[EXERCISE] Write out the listing below exactly, beginning at its first line and ending with the line that contains "System: 1T-MgBr2 under".

☆ ☆ ☆ ☆ ☆ ☆ ☆
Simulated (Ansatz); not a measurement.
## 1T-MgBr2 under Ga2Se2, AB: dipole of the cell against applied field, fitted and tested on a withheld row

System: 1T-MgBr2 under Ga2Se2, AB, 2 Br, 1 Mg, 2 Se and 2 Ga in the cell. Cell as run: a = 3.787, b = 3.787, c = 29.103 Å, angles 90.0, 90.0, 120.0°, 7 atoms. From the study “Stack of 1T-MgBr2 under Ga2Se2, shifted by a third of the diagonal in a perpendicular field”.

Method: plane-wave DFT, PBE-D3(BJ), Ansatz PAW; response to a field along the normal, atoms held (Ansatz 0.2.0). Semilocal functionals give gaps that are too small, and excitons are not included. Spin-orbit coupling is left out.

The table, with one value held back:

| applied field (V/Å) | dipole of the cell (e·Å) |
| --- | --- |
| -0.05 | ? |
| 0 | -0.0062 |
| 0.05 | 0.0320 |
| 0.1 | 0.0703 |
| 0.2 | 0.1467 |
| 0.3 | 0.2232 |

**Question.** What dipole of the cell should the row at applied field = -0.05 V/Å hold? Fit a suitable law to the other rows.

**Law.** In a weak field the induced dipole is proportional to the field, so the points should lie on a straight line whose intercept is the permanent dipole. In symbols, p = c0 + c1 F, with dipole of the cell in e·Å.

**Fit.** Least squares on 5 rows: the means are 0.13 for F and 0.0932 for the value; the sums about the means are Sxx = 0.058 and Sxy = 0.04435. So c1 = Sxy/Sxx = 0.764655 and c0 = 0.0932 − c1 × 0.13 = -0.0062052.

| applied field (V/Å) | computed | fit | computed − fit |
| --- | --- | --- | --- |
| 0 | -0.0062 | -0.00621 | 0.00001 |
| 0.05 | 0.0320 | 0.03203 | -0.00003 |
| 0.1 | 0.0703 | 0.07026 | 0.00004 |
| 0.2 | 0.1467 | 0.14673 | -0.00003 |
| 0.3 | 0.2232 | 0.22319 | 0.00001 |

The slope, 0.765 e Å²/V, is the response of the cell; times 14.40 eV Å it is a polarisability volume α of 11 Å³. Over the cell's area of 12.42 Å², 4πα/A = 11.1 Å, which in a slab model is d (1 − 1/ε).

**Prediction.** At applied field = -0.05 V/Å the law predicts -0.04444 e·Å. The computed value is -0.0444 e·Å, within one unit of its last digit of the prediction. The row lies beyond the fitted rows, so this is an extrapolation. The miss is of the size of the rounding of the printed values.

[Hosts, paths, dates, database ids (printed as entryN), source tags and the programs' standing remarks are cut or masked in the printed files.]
☆ ☆ ☆ ☆ ☆ ☆ ☆

[RESPONSE AREA]
Simulated (Ansatz); not a measurement.
## 1T-MgBr2 under Ga2Se2, AB: dipole of the cell against applied field, fitted and tested on a withheld row

System: 1T-MgBr2 under Ga2Se2, AB, 2 Br, 1 Mg, 2 Se and 2 Ga in the cell. Cell as run: a = 3.787, b = 3.787, c = 29.103 Å, angles 90.0, 90.0, 120.0°, 7 atoms. From the study “Stack of 1T-MgBr2 under Ga2Se2, shifted by a third of the diagonal in a perpendicular field”.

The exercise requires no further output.